**Input data:**
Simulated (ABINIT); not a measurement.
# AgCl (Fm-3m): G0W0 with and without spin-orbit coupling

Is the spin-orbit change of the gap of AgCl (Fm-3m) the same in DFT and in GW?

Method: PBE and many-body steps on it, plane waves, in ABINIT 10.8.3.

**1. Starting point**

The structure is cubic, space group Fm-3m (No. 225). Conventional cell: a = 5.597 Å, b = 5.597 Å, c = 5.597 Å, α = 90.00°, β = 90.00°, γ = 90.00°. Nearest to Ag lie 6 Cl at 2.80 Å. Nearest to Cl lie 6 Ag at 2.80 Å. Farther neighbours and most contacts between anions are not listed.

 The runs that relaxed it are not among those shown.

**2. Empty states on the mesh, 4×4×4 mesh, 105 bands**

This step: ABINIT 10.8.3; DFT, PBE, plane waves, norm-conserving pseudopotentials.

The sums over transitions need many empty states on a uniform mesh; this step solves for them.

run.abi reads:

**Brief:**
The listing above holds a line with "The structure is" and a line with "mesh, 105 bands**". Print the stretch from the first through the second, exactly and alone.

**Solution:**
The structure is cubic, space group Fm-3m (No. 225). Conventional cell: a = 5.597 Å, b = 5.597 Å, c = 5.597 Å, α = 90.00°, β = 90.00°, γ = 90.00°. Nearest to Ag lie 6 Cl at 2.80 Å. Nearest to Cl lie 6 Ag at 2.80 Å. Farther neighbours and most contacts between anions are not listed.

 The runs that relaxed it are not among those shown.

**2. Empty states on the mesh, 4×4×4 mesh, 105 bands**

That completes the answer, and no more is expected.